• **ASSIGNMENT**:
Print this span of the material below exactly: the line with "Results; the value", the line with "The modulus falls", and every line between them, but nothing else.

─── ENTRIES SHOWN ───

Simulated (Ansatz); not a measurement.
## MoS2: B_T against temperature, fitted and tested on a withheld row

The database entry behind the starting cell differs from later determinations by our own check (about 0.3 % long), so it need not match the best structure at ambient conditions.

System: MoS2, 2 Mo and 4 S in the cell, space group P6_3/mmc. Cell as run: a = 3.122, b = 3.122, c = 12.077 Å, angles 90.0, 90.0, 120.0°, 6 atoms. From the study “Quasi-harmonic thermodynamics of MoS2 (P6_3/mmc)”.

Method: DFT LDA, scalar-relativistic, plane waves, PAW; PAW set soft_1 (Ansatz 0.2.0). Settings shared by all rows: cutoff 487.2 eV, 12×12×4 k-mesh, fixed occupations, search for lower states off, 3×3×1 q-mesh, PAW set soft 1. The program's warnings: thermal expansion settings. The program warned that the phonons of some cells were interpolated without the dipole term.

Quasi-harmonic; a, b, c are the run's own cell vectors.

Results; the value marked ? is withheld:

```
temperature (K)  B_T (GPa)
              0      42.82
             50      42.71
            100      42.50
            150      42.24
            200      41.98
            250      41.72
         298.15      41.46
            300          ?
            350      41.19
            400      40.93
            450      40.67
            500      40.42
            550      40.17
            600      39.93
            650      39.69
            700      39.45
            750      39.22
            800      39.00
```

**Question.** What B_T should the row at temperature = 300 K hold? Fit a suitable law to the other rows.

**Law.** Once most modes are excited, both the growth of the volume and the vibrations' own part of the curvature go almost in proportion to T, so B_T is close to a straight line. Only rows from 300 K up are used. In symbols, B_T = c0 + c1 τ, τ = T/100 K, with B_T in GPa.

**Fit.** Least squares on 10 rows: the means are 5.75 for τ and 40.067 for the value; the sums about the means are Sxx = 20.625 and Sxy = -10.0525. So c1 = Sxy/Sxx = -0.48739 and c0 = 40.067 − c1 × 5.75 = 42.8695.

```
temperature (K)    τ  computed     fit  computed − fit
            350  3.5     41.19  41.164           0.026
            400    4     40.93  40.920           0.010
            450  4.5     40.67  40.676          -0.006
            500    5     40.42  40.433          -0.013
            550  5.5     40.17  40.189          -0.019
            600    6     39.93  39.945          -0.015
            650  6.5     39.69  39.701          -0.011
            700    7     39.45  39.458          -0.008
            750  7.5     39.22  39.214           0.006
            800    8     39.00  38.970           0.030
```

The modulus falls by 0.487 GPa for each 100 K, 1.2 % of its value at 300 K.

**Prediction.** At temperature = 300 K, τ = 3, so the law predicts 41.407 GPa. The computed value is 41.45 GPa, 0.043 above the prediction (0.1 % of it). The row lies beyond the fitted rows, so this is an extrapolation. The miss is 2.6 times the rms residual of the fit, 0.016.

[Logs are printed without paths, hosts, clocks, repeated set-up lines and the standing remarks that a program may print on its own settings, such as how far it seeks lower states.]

───

• **YOUR RESPONSE**:
Results; the value marked ? is withheld:

```
temperature (K)  B_T (GPa)
              0      42.82
             50      42.71
            100      42.50
            150      42.24
            200      41.98
            250      41.72
         298.15      41.46
            300          ?
            350      41.19
            400      40.93
            450      40.67
            500      40.42
            550      40.17
            600      39.93
            650      39.69
            700      39.45
            750      39.22
            800      39.00
```

**Question.** What B_T should the row at temperature = 300 K hold? Fit a suitable law to the other rows.

**Law.** Once most modes are excited, both the growth of the volume and the vibrations' own part of the curvature go almost in proportion to T, so B_T is close to a straight line. Only rows from 300 K up are used. In symbols, B_T = c0 + c1 τ, τ = T/100 K, with B_T in GPa.

**Fit.** Least squares on 10 rows: the means are 5.75 for τ and 40.067 for the value; the sums about the means are Sxx = 20.625 and Sxy = -10.0525. So c1 = Sxy/Sxx = -0.48739 and c0 = 40.067 − c1 × 5.75 = 42.8695.

```
temperature (K)    τ  computed     fit  computed − fit
            350  3.5     41.19  41.164           0.026
            400    4     40.93  40.920           0.010
            450  4.5     40.67  40.676          -0.006
            500    5     40.42  40.433          -0.013
            550  5.5     40.17  40.189          -0.019
            600    6     39.93  39.945          -0.015
            650  6.5     39.69  39.701          -0.011
            700    7     39.45  39.458          -0.008
            750  7.5     39.22  39.214           0.006
            800    8     39.00  38.970           0.030
```

The modulus falls by 0.487 GPa for each 100 K, 1.2 % of its value at 300 K.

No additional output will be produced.